Work task =
Each entry that follows should be retyped in full and exactly.

Provided material =
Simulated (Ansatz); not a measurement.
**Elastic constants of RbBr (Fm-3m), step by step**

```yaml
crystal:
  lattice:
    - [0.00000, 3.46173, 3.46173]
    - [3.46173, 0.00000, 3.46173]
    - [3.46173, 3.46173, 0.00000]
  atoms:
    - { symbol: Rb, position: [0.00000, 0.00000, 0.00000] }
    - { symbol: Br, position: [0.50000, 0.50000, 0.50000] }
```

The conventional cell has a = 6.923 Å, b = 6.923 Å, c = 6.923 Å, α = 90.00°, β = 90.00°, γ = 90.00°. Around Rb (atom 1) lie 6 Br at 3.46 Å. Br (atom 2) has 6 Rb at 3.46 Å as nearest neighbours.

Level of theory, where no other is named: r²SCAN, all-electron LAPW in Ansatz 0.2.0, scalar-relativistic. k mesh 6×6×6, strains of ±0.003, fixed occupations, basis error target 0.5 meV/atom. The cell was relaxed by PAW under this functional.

Exercise solution =
Simulated (Ansatz); not a measurement.
**Elastic constants of RbBr (Fm-3m), step by step**

```yaml
crystal:
  lattice:
    - [0.00000, 3.46173, 3.46173]
    - [3.46173, 0.00000, 3.46173]
    - [3.46173, 3.46173, 0.00000]
  atoms:
    - { symbol: Rb, position: [0.00000, 0.00000, 0.00000] }
    - { symbol: Br, position: [0.50000, 0.50000, 0.50000] }
```

The conventional cell has a = 6.923 Å, b = 6.923 Å, c = 6.923 Å, α = 90.00°, β = 90.00°, γ = 90.00°. Around Rb (atom 1) lie 6 Br at 3.46 Å. Br (atom 2) has 6 Rb at 3.46 Å as nearest neighbours.

Level of theory, where no other is named: r²SCAN, all-electron LAPW in Ansatz 0.2.0, scalar-relativistic. k mesh 6×6×6, strains of ±0.003, fixed occupations, basis error target 0.5 meV/atom. The cell was relaxed by PAW under this functional.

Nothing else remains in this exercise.